# BRIEF
The required output is every line from the beginning of the entries below through the line that includes "The run prepares", copied exactly.

[RECORDED DATA — start]
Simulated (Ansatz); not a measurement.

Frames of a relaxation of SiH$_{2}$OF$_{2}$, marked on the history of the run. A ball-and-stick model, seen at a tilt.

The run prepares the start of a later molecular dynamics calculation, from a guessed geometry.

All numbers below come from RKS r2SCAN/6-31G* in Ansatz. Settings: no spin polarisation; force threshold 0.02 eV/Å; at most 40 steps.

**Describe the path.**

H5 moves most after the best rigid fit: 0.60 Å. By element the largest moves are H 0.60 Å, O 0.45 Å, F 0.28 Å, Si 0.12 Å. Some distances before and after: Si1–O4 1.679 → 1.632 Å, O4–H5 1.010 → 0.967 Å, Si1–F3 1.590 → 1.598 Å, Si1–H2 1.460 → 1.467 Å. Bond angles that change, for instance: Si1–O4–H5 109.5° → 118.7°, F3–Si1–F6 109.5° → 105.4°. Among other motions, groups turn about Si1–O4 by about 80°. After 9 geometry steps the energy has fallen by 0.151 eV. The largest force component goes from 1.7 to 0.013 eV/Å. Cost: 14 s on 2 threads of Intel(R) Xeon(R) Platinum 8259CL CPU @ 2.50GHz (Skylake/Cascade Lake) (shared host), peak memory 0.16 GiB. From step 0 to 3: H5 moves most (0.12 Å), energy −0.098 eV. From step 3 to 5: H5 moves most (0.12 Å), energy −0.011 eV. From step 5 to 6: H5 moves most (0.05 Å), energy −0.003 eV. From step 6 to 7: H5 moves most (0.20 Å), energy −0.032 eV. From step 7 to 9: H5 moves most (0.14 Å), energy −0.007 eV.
[RECORDED DATA — finish]

# EXERCISE ANSWER
Simulated (Ansatz); not a measurement.

Frames of a relaxation of SiH$_{2}$OF$_{2}$, marked on the history of the run. A ball-and-stick model, seen at a tilt.

The run prepares the start of a later molecular dynamics calculation, from a guessed geometry.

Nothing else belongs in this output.